■ **Recorded data**:
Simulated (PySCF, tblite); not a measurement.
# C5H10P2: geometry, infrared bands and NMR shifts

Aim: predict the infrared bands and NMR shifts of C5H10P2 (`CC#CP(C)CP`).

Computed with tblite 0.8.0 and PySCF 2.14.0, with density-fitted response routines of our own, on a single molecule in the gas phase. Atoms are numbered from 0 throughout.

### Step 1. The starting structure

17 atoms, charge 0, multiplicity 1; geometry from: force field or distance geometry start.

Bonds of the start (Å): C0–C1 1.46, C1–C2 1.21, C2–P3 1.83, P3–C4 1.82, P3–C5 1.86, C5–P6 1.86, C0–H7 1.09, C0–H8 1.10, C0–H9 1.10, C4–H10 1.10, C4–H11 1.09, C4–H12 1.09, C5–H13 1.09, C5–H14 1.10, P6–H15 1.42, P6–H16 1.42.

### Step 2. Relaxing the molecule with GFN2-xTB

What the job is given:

■ **Exercise**: Each line of the listing should be copied exactly, with none left out.

■ **Answer area**:
Simulated (PySCF, tblite); not a measurement.
# C5H10P2: geometry, infrared bands and NMR shifts

Aim: predict the infrared bands and NMR shifts of C5H10P2 (`CC#CP(C)CP`).

Computed with tblite 0.8.0 and PySCF 2.14.0, with density-fitted response routines of our own, on a single molecule in the gas phase. Atoms are numbered from 0 throughout.

### Step 1. The starting structure

17 atoms, charge 0, multiplicity 1; geometry from: force field or distance geometry start.

Bonds of the start (Å): C0–C1 1.46, C1–C2 1.21, C2–P3 1.83, P3–C4 1.82, P3–C5 1.86, C5–P6 1.86, C0–H7 1.09, C0–H8 1.10, C0–H9 1.10, C4–H10 1.10, C4–H11 1.09, C4–H12 1.09, C5–H13 1.09, C5–H14 1.10, P6–H15 1.42, P6–H16 1.42.

### Step 2. Relaxing the molecule with GFN2-xTB

What the job is given:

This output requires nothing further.